(INFORMATION PROVIDED Opens)

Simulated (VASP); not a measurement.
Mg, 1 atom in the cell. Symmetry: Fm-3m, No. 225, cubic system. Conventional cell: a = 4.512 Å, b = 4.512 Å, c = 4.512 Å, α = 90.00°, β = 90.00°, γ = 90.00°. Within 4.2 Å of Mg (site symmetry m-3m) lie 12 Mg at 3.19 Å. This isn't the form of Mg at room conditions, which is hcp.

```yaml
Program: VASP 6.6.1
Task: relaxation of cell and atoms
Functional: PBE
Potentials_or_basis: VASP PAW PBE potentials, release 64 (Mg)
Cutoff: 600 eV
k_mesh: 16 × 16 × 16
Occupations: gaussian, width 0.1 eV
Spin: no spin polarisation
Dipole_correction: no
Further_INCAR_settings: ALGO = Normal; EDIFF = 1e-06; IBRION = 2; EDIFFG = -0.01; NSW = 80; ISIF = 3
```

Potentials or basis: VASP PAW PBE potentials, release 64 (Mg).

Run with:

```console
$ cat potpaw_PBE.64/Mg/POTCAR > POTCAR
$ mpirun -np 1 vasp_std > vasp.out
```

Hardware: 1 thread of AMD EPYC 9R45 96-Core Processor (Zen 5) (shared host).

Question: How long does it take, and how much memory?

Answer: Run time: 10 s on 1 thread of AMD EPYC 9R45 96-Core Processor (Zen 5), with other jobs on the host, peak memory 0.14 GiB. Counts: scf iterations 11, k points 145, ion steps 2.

(INFORMATION PROVIDED Closes)

[EXERCISE] Return, please, the lines of the data from the first through the line containing "Question: How long", both kept, exactly as they stand and nothing more.

[RESULT]
Simulated (VASP); not a measurement.
Mg, 1 atom in the cell. Symmetry: Fm-3m, No. 225, cubic system. Conventional cell: a = 4.512 Å, b = 4.512 Å, c = 4.512 Å, α = 90.00°, β = 90.00°, γ = 90.00°. Within 4.2 Å of Mg (site symmetry m-3m) lie 12 Mg at 3.19 Å. This isn't the form of Mg at room conditions, which is hcp.

```yaml
Program: VASP 6.6.1
Task: relaxation of cell and atoms
Functional: PBE
Potentials_or_basis: VASP PAW PBE potentials, release 64 (Mg)
Cutoff: 600 eV
k_mesh: 16 × 16 × 16
Occupations: gaussian, width 0.1 eV
Spin: no spin polarisation
Dipole_correction: no
Further_INCAR_settings: ALGO = Normal; EDIFF = 1e-06; IBRION = 2; EDIFFG = -0.01; NSW = 80; ISIF = 3
```

Potentials or basis: VASP PAW PBE potentials, release 64 (Mg).

Run with:

```console
$ cat potpaw_PBE.64/Mg/POTCAR > POTCAR
$ mpirun -np 1 vasp_std > vasp.out
```

Hardware: 1 thread of AMD EPYC 9R45 96-Core Processor (Zen 5) (shared host).

Question: How long does it take, and how much memory?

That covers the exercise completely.